Data
──────────────────────────────

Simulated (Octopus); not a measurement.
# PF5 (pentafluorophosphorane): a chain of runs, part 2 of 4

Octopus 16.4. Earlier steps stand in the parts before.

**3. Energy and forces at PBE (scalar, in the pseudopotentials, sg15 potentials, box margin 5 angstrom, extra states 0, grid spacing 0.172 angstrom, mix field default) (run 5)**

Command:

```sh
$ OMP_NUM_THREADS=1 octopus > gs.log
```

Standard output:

──────────────────────────────

Exercise
Every line from the top of the material above through the line holding "Octopus 16.4. Earlier" should be reproduced word for word, and nothing beyond it.

Response box
Simulated (Octopus); not a measurement.
# PF5 (pentafluorophosphorane): a chain of runs, part 2 of 4

Octopus 16.4. Earlier steps stand in the parts before.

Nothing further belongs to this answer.